_Activity:_
With the material below, print exactly the lines between the line holding "- start 1: Li" and the line holding "- start 5: Li", inclusive. Add nothing else.

--- START ---

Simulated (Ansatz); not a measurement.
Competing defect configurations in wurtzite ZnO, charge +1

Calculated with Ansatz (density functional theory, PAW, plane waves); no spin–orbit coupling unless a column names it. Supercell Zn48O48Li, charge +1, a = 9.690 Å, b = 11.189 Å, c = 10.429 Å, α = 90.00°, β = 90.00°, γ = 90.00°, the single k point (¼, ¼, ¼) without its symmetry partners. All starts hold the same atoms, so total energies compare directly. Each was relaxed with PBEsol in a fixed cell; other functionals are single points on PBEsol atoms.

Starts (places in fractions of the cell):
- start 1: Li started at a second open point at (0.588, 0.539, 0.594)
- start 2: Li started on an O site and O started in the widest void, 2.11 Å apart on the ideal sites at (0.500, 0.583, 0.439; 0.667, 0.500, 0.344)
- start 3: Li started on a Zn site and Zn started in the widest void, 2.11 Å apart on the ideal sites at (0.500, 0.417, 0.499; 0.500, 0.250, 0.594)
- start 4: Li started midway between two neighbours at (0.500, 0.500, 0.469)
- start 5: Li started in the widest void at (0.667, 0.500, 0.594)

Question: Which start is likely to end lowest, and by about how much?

--- END ---

_Answer space:_
- start 1: Li started at a second open point at (0.588, 0.539, 0.594)
- start 2: Li started on an O site and O started in the widest void, 2.11 Å apart on the ideal sites at (0.500, 0.583, 0.439; 0.667, 0.500, 0.344)
- start 3: Li started on a Zn site and Zn started in the widest void, 2.11 Å apart on the ideal sites at (0.500, 0.417, 0.499; 0.500, 0.250, 0.594)
- start 4: Li started midway between two neighbours at (0.500, 0.500, 0.469)
- start 5: Li started in the widest void at (0.667, 0.500, 0.594)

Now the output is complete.